Task item: Write out each record a second time, exactly.

Supplied entries:
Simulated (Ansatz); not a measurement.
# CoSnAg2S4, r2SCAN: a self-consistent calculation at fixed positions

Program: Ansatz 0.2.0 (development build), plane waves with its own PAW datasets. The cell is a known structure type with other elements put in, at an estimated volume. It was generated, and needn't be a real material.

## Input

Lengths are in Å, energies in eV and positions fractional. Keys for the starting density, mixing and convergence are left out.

Expected answer:
Simulated (Ansatz); not a measurement.
# CoSnAg2S4, r2SCAN: a self-consistent calculation at fixed positions

Program: Ansatz 0.2.0 (development build), plane waves with its own PAW datasets. The cell is a known structure type with other elements put in, at an estimated volume. It was generated, and needn't be a real material.

## Input

Lengths are in Å, energies in eV and positions fractional. Keys for the starting density, mixing and convergence are left out.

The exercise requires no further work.